## Excerpted records
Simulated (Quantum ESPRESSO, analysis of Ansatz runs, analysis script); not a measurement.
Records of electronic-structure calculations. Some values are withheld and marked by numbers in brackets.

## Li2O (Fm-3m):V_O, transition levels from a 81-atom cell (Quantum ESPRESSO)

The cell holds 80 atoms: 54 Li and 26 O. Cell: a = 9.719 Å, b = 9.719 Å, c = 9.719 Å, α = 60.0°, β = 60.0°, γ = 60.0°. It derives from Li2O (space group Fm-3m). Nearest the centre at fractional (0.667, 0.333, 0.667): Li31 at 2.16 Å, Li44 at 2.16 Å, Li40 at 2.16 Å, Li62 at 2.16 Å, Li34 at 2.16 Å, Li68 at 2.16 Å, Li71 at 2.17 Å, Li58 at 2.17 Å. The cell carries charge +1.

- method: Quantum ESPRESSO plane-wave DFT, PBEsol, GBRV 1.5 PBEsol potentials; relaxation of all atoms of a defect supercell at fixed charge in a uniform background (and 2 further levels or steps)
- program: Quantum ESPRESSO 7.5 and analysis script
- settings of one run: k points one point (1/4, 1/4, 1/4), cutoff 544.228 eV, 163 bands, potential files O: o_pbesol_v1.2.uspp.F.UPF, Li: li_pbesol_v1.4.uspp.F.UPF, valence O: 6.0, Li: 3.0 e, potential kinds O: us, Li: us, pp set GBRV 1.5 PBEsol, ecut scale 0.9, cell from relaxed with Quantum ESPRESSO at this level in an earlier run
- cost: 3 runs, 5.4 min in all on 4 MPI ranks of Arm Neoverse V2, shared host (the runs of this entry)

## Activity
The data is to be given again in full, with every line exact.

## Written solution
Simulated (Quantum ESPRESSO, analysis of Ansatz runs, analysis script); not a measurement.
Records of electronic-structure calculations. Some values are withheld and marked by numbers in brackets.

## Li2O (Fm-3m):V_O, transition levels from a 81-atom cell (Quantum ESPRESSO)

The cell holds 80 atoms: 54 Li and 26 O. Cell: a = 9.719 Å, b = 9.719 Å, c = 9.719 Å, α = 60.0°, β = 60.0°, γ = 60.0°. It derives from Li2O (space group Fm-3m). Nearest the centre at fractional (0.667, 0.333, 0.667): Li31 at 2.16 Å, Li44 at 2.16 Å, Li40 at 2.16 Å, Li62 at 2.16 Å, Li34 at 2.16 Å, Li68 at 2.16 Å, Li71 at 2.17 Å, Li58 at 2.17 Å. The cell carries charge +1.

- method: Quantum ESPRESSO plane-wave DFT, PBEsol, GBRV 1.5 PBEsol potentials; relaxation of all atoms of a defect supercell at fixed charge in a uniform background (and 2 further levels or steps)
- program: Quantum ESPRESSO 7.5 and analysis script
- settings of one run: k points one point (1/4, 1/4, 1/4), cutoff 544.228 eV, 163 bands, potential files O: o_pbesol_v1.2.uspp.F.UPF, Li: li_pbesol_v1.4.uspp.F.UPF, valence O: 6.0, Li: 3.0 e, potential kinds O: us, Li: us, pp set GBRV 1.5 PBEsol, ecut scale 0.9, cell from relaxed with Quantum ESPRESSO at this level in an earlier run
- cost: 3 runs, 5.4 min in all on 4 MPI ranks of Arm Neoverse V2, shared host (the runs of this entry)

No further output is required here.